Assignment: Begin with the first line of the listing and quote every line through the one containing "the map show?"; give only those lines.

╔══

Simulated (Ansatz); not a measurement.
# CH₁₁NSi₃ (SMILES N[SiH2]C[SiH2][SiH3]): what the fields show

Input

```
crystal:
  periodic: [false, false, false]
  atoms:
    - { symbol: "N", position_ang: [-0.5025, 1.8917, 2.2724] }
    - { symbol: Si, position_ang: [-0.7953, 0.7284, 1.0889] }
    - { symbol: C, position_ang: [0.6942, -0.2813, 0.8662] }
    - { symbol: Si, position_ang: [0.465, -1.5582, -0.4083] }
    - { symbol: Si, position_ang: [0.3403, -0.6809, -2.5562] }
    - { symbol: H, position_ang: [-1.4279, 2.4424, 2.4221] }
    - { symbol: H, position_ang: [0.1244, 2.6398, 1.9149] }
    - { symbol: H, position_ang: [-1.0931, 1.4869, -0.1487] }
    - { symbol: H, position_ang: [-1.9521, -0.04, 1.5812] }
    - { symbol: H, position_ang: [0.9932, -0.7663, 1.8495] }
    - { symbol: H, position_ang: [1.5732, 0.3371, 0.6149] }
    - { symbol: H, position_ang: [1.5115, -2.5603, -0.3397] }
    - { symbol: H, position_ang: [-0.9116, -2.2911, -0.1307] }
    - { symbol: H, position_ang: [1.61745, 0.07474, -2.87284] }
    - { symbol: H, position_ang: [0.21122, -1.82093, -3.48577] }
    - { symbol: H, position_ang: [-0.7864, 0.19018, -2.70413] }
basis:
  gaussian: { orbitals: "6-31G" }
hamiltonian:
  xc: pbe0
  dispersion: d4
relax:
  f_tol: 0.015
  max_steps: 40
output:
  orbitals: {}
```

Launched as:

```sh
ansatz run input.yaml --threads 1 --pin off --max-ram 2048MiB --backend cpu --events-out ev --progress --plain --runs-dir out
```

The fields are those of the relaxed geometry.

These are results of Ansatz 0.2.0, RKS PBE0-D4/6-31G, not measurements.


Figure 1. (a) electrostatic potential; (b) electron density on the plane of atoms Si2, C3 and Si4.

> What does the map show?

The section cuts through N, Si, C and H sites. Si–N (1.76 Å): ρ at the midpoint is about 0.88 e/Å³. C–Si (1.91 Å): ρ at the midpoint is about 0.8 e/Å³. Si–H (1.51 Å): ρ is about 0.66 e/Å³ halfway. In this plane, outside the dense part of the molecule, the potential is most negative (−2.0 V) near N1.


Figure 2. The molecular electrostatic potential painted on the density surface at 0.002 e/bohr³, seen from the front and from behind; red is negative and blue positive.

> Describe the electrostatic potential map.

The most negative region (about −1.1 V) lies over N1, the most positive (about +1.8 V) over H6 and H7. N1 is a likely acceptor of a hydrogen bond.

╚══

Answer box:
Simulated (Ansatz); not a measurement.
# CH₁₁NSi₃ (SMILES N[SiH2]C[SiH2][SiH3]): what the fields show

Input

```
crystal:
  periodic: [false, false, false]
  atoms:
    - { symbol: "N", position_ang: [-0.5025, 1.8917, 2.2724] }
    - { symbol: Si, position_ang: [-0.7953, 0.7284, 1.0889] }
    - { symbol: C, position_ang: [0.6942, -0.2813, 0.8662] }
    - { symbol: Si, position_ang: [0.465, -1.5582, -0.4083] }
    - { symbol: Si, position_ang: [0.3403, -0.6809, -2.5562] }
    - { symbol: H, position_ang: [-1.4279, 2.4424, 2.4221] }
    - { symbol: H, position_ang: [0.1244, 2.6398, 1.9149] }
    - { symbol: H, position_ang: [-1.0931, 1.4869, -0.1487] }
    - { symbol: H, position_ang: [-1.9521, -0.04, 1.5812] }
    - { symbol: H, position_ang: [0.9932, -0.7663, 1.8495] }
    - { symbol: H, position_ang: [1.5732, 0.3371, 0.6149] }
    - { symbol: H, position_ang: [1.5115, -2.5603, -0.3397] }
    - { symbol: H, position_ang: [-0.9116, -2.2911, -0.1307] }
    - { symbol: H, position_ang: [1.61745, 0.07474, -2.87284] }
    - { symbol: H, position_ang: [0.21122, -1.82093, -3.48577] }
    - { symbol: H, position_ang: [-0.7864, 0.19018, -2.70413] }
basis:
  gaussian: { orbitals: "6-31G" }
hamiltonian:
  xc: pbe0
  dispersion: d4
relax:
  f_tol: 0.015
  max_steps: 40
output:
  orbitals: {}
```

Launched as:

```sh
ansatz run input.yaml --threads 1 --pin off --max-ram 2048MiB --backend cpu --events-out ev --progress --plain --runs-dir out
```

The fields are those of the relaxed geometry.

These are results of Ansatz 0.2.0, RKS PBE0-D4/6-31G, not measurements.


Figure 1. (a) electrostatic potential; (b) electron density on the plane of atoms Si2, C3 and Si4.

> What does the map show?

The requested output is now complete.